▶ _Supplied information_:
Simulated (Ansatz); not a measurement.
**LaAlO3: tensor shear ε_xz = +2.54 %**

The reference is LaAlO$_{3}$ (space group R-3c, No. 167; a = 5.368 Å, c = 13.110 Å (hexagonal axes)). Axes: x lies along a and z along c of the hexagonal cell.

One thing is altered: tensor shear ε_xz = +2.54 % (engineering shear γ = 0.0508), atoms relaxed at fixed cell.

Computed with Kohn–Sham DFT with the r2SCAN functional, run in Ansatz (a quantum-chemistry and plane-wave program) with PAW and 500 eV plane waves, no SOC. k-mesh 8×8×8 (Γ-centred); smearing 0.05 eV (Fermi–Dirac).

▶ _Activity_:
Give the full listing above again, exactly as it was presented.

▶ _Answer space_:
Simulated (Ansatz); not a measurement.
**LaAlO3: tensor shear ε_xz = +2.54 %**

The reference is LaAlO$_{3}$ (space group R-3c, No. 167; a = 5.368 Å, c = 13.110 Å (hexagonal axes)). Axes: x lies along a and z along c of the hexagonal cell.

One thing is altered: tensor shear ε_xz = +2.54 % (engineering shear γ = 0.0508), atoms relaxed at fixed cell.

Computed with Kohn–Sham DFT with the r2SCAN functional, run in Ansatz (a quantum-chemistry and plane-wave program) with PAW and 500 eV plane waves, no SOC. k-mesh 8×8×8 (Γ-centred); smearing 0.05 eV (Fermi–Dirac).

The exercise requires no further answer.